» **Provided material**:
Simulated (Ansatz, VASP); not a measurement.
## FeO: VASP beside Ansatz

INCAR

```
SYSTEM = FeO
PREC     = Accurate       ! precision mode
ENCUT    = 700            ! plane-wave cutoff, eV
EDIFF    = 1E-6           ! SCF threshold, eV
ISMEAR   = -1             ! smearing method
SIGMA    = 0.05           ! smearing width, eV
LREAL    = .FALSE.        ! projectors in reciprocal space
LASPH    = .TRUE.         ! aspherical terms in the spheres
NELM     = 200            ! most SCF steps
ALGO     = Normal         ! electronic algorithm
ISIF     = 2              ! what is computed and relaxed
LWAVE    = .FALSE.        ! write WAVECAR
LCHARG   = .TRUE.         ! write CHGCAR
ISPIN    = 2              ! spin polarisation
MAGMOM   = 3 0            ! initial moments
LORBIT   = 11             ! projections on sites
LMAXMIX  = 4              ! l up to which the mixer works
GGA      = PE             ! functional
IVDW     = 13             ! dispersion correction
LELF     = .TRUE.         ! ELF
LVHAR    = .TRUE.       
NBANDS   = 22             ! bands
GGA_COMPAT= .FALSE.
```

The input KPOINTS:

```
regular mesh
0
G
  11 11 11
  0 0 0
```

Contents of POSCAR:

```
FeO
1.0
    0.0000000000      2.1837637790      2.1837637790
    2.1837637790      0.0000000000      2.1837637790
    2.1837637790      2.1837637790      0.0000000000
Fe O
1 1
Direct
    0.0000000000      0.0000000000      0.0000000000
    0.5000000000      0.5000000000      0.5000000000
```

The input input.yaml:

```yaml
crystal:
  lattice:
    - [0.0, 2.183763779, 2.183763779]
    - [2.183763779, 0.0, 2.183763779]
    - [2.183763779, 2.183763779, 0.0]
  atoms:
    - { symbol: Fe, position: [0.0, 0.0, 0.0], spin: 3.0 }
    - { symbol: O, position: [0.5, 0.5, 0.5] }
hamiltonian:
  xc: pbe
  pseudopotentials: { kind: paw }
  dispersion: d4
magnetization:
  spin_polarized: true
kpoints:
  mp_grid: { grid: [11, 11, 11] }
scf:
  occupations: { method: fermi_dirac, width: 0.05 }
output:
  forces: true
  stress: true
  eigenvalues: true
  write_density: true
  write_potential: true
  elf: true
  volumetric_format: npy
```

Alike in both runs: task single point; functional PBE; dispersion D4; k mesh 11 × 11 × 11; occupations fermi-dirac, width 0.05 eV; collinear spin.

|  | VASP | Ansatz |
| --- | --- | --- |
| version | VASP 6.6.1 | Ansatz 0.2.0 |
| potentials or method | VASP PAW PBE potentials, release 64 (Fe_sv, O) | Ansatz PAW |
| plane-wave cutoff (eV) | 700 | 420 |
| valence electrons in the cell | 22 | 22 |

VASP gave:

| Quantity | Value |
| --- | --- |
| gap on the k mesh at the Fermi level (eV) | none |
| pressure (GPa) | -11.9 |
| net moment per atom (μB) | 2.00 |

» **Work instruction**: From the entries above, write out only the lines starting at the line that holds "(eV) | none |" and ending at the line that holds "(GPa) | -11.9 |", keeping both and matching them exactly.

» **Answer space**:
| gap on the k mesh at the Fermi level (eV) | none |
| pressure (GPa) | -11.9 |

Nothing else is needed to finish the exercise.